[DATA LISTING]
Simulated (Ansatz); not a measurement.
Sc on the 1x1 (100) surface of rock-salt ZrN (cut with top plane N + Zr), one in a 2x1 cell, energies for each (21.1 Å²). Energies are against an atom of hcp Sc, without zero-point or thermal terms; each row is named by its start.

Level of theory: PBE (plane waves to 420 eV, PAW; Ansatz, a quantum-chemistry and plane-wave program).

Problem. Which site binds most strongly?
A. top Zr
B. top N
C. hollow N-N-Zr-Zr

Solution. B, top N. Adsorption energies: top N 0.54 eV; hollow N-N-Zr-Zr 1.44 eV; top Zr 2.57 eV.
[/DATA LISTING]

REQUIRED ACTION: Up to and including the line that holds "C. hollow N-N-Zr-Zr", reproduce the records above exactly from their first line, and give nothing else.

WORKED SOLUTION:
Simulated (Ansatz); not a measurement.
Sc on the 1x1 (100) surface of rock-salt ZrN (cut with top plane N + Zr), one in a 2x1 cell, energies for each (21.1 Å²). Energies are against an atom of hcp Sc, without zero-point or thermal terms; each row is named by its start.

Level of theory: PBE (plane waves to 420 eV, PAW; Ansatz, a quantum-chemistry and plane-wave program).

Problem. Which site binds most strongly?
A. top Zr
B. top N
C. hollow N-N-Zr-Zr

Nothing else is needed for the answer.